▸ **Activity**: The records are to be reproduced verbatim.

▸ **Information**:
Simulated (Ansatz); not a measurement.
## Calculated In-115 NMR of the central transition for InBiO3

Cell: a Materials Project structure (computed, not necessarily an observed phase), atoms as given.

▸ **Problem solution**:
Simulated (Ansatz); not a measurement.
## Calculated In-115 NMR of the central transition for InBiO3

Cell: a Materials Project structure (computed, not necessarily an observed phase), atoms as given.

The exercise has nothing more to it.